**Work order:** Your output should be the entries below, from the first line up to and including the line with "## SiO2 with", reproduced exactly and with no other lines.

**Excerpted records:**
=== Section Start ===
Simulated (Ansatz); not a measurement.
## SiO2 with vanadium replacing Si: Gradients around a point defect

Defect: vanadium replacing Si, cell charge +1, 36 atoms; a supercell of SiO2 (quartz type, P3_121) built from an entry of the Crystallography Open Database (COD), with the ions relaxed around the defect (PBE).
=== Section End ===

**Your solution:**
Simulated (Ansatz); not a measurement.
## SiO2 with vanadium replacing Si: Gradients around a point defect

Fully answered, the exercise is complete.